Provided information |
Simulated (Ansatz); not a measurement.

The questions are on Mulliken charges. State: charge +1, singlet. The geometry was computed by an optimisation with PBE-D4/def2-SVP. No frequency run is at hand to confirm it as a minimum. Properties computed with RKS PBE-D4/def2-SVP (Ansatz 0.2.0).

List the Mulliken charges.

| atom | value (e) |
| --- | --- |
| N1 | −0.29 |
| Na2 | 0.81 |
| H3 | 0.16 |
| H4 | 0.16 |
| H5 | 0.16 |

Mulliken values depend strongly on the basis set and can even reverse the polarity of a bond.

Requirement |
Extract the full listing and reproduce each line exactly.

Exercise result |
Simulated (Ansatz); not a measurement.

The questions are on Mulliken charges. State: charge +1, singlet. The geometry was computed by an optimisation with PBE-D4/def2-SVP. No frequency run is at hand to confirm it as a minimum. Properties computed with RKS PBE-D4/def2-SVP (Ansatz 0.2.0).

List the Mulliken charges.

| atom | value (e) |
| --- | --- |
| N1 | −0.29 |
| Na2 | 0.81 |
| H3 | 0.16 |
| H4 | 0.16 |
| H5 | 0.16 |

Mulliken values depend strongly on the basis set and can even reverse the polarity of a bond.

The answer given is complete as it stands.